[Exercise] Below is some data. Retype exactly the lines starting at the one with "Question: What is the topology" and ending at the one with "Answer: The bonds".

[Excerpted data]
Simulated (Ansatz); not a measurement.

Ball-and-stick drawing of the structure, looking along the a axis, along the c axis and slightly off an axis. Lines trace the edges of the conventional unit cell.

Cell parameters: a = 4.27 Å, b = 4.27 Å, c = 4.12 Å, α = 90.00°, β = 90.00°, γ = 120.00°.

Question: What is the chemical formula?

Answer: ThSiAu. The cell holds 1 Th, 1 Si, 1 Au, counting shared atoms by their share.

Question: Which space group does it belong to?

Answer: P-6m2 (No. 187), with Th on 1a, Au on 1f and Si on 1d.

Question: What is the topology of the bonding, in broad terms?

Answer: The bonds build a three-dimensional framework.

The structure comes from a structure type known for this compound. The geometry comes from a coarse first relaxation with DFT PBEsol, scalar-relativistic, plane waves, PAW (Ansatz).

[Written response]
Question: What is the topology of the bonding, in broad terms?

Answer: The bonds build a three-dimensional framework.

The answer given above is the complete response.